Activity: In full and without change, retype the records.

Supplied records:
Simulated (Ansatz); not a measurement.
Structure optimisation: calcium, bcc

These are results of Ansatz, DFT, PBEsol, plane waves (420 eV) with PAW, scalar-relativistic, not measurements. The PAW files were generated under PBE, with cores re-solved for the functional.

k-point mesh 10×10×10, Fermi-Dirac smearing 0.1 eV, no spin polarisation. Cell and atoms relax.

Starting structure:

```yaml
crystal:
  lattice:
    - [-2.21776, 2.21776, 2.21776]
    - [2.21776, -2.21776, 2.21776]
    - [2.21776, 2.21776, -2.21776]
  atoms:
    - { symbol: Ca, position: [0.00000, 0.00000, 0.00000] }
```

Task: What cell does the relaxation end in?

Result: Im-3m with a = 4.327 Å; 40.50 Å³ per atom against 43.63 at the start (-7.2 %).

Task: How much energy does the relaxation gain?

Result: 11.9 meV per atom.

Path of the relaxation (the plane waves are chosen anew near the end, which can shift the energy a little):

Solution:
Simulated (Ansatz); not a measurement.
Structure optimisation: calcium, bcc

These are results of Ansatz, DFT, PBEsol, plane waves (420 eV) with PAW, scalar-relativistic, not measurements. The PAW files were generated under PBE, with cores re-solved for the functional.

k-point mesh 10×10×10, Fermi-Dirac smearing 0.1 eV, no spin polarisation. Cell and atoms relax.

Starting structure:

```yaml
crystal:
  lattice:
    - [-2.21776, 2.21776, 2.21776]
    - [2.21776, -2.21776, 2.21776]
    - [2.21776, 2.21776, -2.21776]
  atoms:
    - { symbol: Ca, position: [0.00000, 0.00000, 0.00000] }
```

Task: What cell does the relaxation end in?

Result: Im-3m with a = 4.327 Å; 40.50 Å³ per atom against 43.63 at the start (-7.2 %).

Task: How much energy does the relaxation gain?

Result: 11.9 meV per atom.

Path of the relaxation (the plane waves are chosen anew near the end, which can shift the energy a little):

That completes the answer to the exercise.